————————

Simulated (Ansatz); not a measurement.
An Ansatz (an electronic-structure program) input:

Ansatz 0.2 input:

————————

Going line by line, copy the data above exactly.

* _Your solution_:
Simulated (Ansatz); not a measurement.
An Ansatz (an electronic-structure program) input:

Ansatz 0.2 input:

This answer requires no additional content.